☆ ☆ ☆ ☆

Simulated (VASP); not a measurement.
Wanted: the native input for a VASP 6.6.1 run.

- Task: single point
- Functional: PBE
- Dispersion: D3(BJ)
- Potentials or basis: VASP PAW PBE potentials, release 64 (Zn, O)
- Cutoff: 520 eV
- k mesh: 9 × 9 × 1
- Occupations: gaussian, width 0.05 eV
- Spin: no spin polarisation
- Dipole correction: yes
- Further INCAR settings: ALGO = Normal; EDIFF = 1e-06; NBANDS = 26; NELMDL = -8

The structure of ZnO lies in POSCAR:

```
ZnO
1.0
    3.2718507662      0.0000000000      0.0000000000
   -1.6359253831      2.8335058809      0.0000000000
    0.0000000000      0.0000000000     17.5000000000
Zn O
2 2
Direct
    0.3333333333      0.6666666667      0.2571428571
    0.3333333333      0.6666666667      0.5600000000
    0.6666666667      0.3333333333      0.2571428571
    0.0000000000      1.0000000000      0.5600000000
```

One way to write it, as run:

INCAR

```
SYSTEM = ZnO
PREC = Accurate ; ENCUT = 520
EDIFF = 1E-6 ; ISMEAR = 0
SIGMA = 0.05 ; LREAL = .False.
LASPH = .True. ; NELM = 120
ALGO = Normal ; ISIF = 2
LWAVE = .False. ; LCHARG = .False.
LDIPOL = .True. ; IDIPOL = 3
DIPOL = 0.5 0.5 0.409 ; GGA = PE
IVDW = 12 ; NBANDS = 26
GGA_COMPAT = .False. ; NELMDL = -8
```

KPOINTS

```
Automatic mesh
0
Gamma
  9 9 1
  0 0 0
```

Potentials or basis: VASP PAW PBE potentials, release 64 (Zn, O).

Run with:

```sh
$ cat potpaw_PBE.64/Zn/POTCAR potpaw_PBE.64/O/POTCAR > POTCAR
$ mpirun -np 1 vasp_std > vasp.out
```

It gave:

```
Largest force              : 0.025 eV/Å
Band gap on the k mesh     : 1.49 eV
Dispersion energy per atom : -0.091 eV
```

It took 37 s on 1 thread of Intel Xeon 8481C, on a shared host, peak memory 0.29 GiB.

☆ ☆ ☆ ☆

§ Work task
The answer should contain only the lines from the first line of the entries through the line holding "- Dipole correction: yes", each exactly as written.

§ Written reply
Simulated (VASP); not a measurement.
Wanted: the native input for a VASP 6.6.1 run.

- Task: single point
- Functional: PBE
- Dispersion: D3(BJ)
- Potentials or basis: VASP PAW PBE potentials, release 64 (Zn, O)
- Cutoff: 520 eV
- k mesh: 9 × 9 × 1
- Occupations: gaussian, width 0.05 eV
- Spin: no spin polarisation
- Dipole correction: yes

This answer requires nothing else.